→ **TASK ITEM**
Up to and including the line with "Potentials or basis: VASP", restate the records below word for word, beginning with their first line.

→ **DATA SECTION**
- Opening Delimiter -
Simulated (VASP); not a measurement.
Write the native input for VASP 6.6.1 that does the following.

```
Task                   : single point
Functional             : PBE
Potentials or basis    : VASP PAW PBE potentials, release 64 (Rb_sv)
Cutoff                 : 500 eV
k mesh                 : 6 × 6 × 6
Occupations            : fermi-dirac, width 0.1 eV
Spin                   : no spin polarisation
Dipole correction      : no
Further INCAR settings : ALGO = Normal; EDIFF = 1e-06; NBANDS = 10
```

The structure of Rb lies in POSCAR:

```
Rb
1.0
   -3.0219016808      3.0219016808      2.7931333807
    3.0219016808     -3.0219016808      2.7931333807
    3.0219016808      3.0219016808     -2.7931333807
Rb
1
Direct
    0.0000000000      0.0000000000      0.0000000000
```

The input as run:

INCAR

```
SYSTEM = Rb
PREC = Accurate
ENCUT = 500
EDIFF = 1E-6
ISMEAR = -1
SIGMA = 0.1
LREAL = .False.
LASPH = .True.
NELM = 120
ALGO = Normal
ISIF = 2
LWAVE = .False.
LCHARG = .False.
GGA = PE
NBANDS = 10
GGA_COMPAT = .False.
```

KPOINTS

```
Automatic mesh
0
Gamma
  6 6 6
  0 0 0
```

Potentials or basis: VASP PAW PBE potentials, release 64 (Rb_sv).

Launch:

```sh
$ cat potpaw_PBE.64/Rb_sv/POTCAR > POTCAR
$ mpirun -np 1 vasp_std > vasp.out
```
- Closing Delimiter -

→ **ANSWER SECTION**
Simulated (VASP); not a measurement.
Write the native input for VASP 6.6.1 that does the following.

```
Task                   : single point
Functional             : PBE
Potentials or basis    : VASP PAW PBE potentials, release 64 (Rb_sv)
Cutoff                 : 500 eV
k mesh                 : 6 × 6 × 6
Occupations            : fermi-dirac, width 0.1 eV
Spin                   : no spin polarisation
Dipole correction      : no
Further INCAR settings : ALGO = Normal; EDIFF = 1e-06; NBANDS = 10
```

The structure of Rb lies in POSCAR:

```
Rb
1.0
   -3.0219016808      3.0219016808      2.7931333807
    3.0219016808     -3.0219016808      2.7931333807
    3.0219016808      3.0219016808     -2.7931333807
Rb
1
Direct
    0.0000000000      0.0000000000      0.0000000000
```

The input as run:

INCAR

```
SYSTEM = Rb
PREC = Accurate
ENCUT = 500
EDIFF = 1E-6
ISMEAR = -1
SIGMA = 0.1
LREAL = .False.
LASPH = .True.
NELM = 120
ALGO = Normal
ISIF = 2
LWAVE = .False.
LCHARG = .False.
GGA = PE
NBANDS = 10
GGA_COMPAT = .False.
```

KPOINTS

```
Automatic mesh
0
Gamma
  6 6 6
  0 0 0
```

Potentials or basis: VASP PAW PBE potentials, release 64 (Rb_sv).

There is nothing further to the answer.